EXERCISE DATA >>
- - - -

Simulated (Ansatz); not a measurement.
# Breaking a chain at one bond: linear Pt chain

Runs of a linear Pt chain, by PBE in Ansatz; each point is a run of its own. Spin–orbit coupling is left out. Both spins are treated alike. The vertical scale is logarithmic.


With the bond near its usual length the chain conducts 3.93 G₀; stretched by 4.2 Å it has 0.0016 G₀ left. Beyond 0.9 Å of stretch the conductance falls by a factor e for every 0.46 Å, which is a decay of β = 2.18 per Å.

- - - -

WORK INSTRUCTION >> Return the full data, every line of it, with nothing altered.

TASK ANSWER >>
Simulated (Ansatz); not a measurement.
# Breaking a chain at one bond: linear Pt chain

Runs of a linear Pt chain, by PBE in Ansatz; each point is a run of its own. Spin–orbit coupling is left out. Both spins are treated alike. The vertical scale is logarithmic.


With the bond near its usual length the chain conducts 3.93 G₀; stretched by 4.2 Å it has 0.0016 G₀ left. Beyond 0.9 Å of stretch the conductance falls by a factor e for every 0.46 Å, which is a decay of β = 2.18 per Å.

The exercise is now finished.